BEGIN AVAILABLE DATA

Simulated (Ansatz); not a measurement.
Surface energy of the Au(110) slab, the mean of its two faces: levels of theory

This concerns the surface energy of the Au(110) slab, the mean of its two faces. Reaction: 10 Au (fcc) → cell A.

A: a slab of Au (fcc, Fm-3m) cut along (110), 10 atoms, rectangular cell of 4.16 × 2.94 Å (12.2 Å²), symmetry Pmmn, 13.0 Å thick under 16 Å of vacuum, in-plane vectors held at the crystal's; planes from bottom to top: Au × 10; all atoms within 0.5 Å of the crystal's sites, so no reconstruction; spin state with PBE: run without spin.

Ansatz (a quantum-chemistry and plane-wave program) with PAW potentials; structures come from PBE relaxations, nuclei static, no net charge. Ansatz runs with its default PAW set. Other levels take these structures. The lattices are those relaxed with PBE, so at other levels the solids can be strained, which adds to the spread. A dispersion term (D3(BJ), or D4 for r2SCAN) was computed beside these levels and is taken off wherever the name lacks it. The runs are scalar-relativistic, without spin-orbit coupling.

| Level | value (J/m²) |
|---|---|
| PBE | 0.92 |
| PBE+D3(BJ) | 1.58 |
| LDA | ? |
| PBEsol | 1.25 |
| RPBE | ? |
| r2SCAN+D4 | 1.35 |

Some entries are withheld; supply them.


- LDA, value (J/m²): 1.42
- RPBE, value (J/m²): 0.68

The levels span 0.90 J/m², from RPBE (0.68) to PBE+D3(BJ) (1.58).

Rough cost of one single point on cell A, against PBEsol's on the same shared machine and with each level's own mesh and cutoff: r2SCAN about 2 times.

END AVAILABLE DATA

WORK REQUEST: Would you return the full set of entries, unchanged in every detail?

TASK ANSWER:
Simulated (Ansatz); not a measurement.
Surface energy of the Au(110) slab, the mean of its two faces: levels of theory

This concerns the surface energy of the Au(110) slab, the mean of its two faces. Reaction: 10 Au (fcc) → cell A.

A: a slab of Au (fcc, Fm-3m) cut along (110), 10 atoms, rectangular cell of 4.16 × 2.94 Å (12.2 Å²), symmetry Pmmn, 13.0 Å thick under 16 Å of vacuum, in-plane vectors held at the crystal's; planes from bottom to top: Au × 10; all atoms within 0.5 Å of the crystal's sites, so no reconstruction; spin state with PBE: run without spin.

Ansatz (a quantum-chemistry and plane-wave program) with PAW potentials; structures come from PBE relaxations, nuclei static, no net charge. Ansatz runs with its default PAW set. Other levels take these structures. The lattices are those relaxed with PBE, so at other levels the solids can be strained, which adds to the spread. A dispersion term (D3(BJ), or D4 for r2SCAN) was computed beside these levels and is taken off wherever the name lacks it. The runs are scalar-relativistic, without spin-orbit coupling.

| Level | value (J/m²) |
|---|---|
| PBE | 0.92 |
| PBE+D3(BJ) | 1.58 |
| LDA | ? |
| PBEsol | 1.25 |
| RPBE | ? |
| r2SCAN+D4 | 1.35 |

Some entries are withheld; supply them.


- LDA, value (J/m²): 1.42
- RPBE, value (J/m²): 0.68

The levels span 0.90 J/m², from RPBE (0.68) to PBE+D3(BJ) (1.58).

Rough cost of one single point on cell A, against PBEsol's on the same shared machine and with each level's own mesh and cutoff: r2SCAN about 2 times.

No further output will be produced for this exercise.